● **Exercise**
Word for word, restate all of the data shown below.

-------

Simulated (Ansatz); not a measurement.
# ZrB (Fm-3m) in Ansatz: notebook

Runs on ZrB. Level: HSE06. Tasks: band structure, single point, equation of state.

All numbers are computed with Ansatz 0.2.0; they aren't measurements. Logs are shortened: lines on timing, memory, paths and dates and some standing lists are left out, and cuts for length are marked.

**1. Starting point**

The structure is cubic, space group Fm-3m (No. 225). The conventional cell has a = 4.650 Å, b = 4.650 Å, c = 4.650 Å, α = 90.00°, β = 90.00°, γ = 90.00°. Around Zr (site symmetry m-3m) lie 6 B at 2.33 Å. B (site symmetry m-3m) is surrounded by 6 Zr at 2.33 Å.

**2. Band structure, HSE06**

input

-------

● **Your response**
Simulated (Ansatz); not a measurement.
# ZrB (Fm-3m) in Ansatz: notebook

Runs on ZrB. Level: HSE06. Tasks: band structure, single point, equation of state.

All numbers are computed with Ansatz 0.2.0; they aren't measurements. Logs are shortened: lines on timing, memory, paths and dates and some standing lists are left out, and cuts for length are marked.

**1. Starting point**

The structure is cubic, space group Fm-3m (No. 225). The conventional cell has a = 4.650 Å, b = 4.650 Å, c = 4.650 Å, α = 90.00°, β = 90.00°, γ = 90.00°. Around Zr (site symmetry m-3m) lie 6 B at 2.33 Å. B (site symmetry m-3m) is surrounded by 6 Zr at 2.33 Å.

**2. Band structure, HSE06**

input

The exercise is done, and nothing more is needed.